::: Data shown

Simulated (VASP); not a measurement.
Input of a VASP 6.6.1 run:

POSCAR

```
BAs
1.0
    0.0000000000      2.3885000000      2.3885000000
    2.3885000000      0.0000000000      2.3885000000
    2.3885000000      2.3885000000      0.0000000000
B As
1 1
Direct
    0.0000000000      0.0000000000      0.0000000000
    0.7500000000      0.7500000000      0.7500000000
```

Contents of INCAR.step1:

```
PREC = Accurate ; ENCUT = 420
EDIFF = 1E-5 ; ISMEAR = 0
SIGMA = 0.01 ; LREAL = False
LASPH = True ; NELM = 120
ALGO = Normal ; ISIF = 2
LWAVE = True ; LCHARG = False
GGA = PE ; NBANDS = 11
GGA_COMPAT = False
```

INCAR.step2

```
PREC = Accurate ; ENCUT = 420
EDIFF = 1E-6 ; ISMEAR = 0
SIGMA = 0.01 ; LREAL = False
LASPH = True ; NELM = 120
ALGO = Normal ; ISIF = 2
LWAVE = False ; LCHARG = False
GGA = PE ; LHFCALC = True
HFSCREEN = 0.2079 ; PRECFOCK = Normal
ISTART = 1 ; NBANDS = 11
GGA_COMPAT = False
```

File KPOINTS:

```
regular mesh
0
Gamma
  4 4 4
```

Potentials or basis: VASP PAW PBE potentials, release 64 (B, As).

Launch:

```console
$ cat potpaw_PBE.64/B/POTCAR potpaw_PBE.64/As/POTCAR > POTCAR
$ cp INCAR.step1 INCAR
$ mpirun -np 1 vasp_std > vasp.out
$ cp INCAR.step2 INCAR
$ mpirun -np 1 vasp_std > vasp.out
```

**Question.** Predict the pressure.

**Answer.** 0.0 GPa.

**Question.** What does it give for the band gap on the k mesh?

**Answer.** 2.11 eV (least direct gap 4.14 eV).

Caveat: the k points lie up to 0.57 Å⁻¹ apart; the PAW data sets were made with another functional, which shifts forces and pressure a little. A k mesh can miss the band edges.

::::::

## Work order
Word for word, restate the lines of the data above that fall between the line holding "Predict the pressure." and the line holding "gap 4.14 eV).", inclusive, and no other lines.

## Written solution
**Question.** Predict the pressure.

**Answer.** 0.0 GPa.

**Question.** What does it give for the band gap on the k mesh?

**Answer.** 2.11 eV (least direct gap 4.14 eV).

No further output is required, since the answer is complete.